Requirement
With nothing added or left out, output the listing that follows.

Data records Block Start

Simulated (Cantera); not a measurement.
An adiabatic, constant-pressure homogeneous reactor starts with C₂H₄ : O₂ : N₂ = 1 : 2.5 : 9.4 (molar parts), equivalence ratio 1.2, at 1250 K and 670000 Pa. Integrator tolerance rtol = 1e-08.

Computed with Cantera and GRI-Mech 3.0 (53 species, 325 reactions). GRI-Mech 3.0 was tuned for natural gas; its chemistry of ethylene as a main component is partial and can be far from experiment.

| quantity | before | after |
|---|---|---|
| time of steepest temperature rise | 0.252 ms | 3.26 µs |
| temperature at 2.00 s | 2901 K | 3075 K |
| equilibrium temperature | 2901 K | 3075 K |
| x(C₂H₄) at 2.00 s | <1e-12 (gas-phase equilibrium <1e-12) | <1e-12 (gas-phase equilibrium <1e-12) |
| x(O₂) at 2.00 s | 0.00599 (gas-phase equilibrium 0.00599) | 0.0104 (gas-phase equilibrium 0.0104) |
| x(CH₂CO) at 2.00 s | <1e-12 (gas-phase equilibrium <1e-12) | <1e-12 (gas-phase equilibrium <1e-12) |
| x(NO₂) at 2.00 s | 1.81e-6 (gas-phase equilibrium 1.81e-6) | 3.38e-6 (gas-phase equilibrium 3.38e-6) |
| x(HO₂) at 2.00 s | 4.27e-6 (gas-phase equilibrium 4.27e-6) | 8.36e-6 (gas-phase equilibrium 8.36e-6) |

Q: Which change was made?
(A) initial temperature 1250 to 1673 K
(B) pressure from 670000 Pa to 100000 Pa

Data records Block End

Exercise solution
Simulated (Cantera); not a measurement.
An adiabatic, constant-pressure homogeneous reactor starts with C₂H₄ : O₂ : N₂ = 1 : 2.5 : 9.4 (molar parts), equivalence ratio 1.2, at 1250 K and 670000 Pa. Integrator tolerance rtol = 1e-08.

Computed with Cantera and GRI-Mech 3.0 (53 species, 325 reactions). GRI-Mech 3.0 was tuned for natural gas; its chemistry of ethylene as a main component is partial and can be far from experiment.

| quantity | before | after |
|---|---|---|
| time of steepest temperature rise | 0.252 ms | 3.26 µs |
| temperature at 2.00 s | 2901 K | 3075 K |
| equilibrium temperature | 2901 K | 3075 K |
| x(C₂H₄) at 2.00 s | <1e-12 (gas-phase equilibrium <1e-12) | <1e-12 (gas-phase equilibrium <1e-12) |
| x(O₂) at 2.00 s | 0.00599 (gas-phase equilibrium 0.00599) | 0.0104 (gas-phase equilibrium 0.0104) |
| x(CH₂CO) at 2.00 s | <1e-12 (gas-phase equilibrium <1e-12) | <1e-12 (gas-phase equilibrium <1e-12) |
| x(NO₂) at 2.00 s | 1.81e-6 (gas-phase equilibrium 1.81e-6) | 3.38e-6 (gas-phase equilibrium 3.38e-6) |
| x(HO₂) at 2.00 s | 4.27e-6 (gas-phase equilibrium 4.27e-6) | 8.36e-6 (gas-phase equilibrium 8.36e-6) |

Q: Which change was made?
(A) initial temperature 1250 to 1673 K
(B) pressure from 670000 Pa to 100000 Pa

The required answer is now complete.